Assigned task:
Exactly the lines from the first line of the listing through the line containing "Geometry: a computed" should appear in the output, unchanged.

Extracted information:
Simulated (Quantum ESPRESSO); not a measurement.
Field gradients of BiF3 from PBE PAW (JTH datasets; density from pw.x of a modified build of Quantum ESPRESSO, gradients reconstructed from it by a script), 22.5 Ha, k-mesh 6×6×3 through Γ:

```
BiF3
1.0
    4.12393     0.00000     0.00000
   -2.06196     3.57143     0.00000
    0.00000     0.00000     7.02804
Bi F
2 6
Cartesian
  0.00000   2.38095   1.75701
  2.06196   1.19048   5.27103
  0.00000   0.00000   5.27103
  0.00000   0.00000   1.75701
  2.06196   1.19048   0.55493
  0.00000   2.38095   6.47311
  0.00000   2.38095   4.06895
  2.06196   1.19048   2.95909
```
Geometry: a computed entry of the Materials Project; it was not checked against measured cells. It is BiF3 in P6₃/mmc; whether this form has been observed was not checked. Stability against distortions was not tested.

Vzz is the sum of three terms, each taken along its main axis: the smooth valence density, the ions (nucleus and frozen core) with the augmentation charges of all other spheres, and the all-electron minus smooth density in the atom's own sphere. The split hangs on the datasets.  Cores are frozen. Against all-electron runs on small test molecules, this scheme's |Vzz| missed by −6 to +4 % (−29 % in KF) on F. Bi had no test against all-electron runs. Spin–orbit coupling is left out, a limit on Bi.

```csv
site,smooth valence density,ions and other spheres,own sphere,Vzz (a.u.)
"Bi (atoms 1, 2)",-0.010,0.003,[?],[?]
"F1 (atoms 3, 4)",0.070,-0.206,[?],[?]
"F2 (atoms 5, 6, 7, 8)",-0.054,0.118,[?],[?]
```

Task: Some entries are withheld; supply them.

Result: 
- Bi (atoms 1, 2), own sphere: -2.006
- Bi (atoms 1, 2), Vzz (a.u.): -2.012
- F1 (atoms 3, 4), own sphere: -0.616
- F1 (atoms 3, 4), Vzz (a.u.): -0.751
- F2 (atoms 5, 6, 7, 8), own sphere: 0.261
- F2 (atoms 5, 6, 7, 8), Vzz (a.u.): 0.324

Reply:
Simulated (Quantum ESPRESSO); not a measurement.
Field gradients of BiF3 from PBE PAW (JTH datasets; density from pw.x of a modified build of Quantum ESPRESSO, gradients reconstructed from it by a script), 22.5 Ha, k-mesh 6×6×3 through Γ:

```
BiF3
1.0
    4.12393     0.00000     0.00000
   -2.06196     3.57143     0.00000
    0.00000     0.00000     7.02804
Bi F
2 6
Cartesian
  0.00000   2.38095   1.75701
  2.06196   1.19048   5.27103
  0.00000   0.00000   5.27103
  0.00000   0.00000   1.75701
  2.06196   1.19048   0.55493
  0.00000   2.38095   6.47311
  0.00000   2.38095   4.06895
  2.06196   1.19048   2.95909
```
Geometry: a computed entry of the Materials Project; it was not checked against measured cells. It is BiF3 in P6₃/mmc; whether this form has been observed was not checked. Stability against distortions was not tested.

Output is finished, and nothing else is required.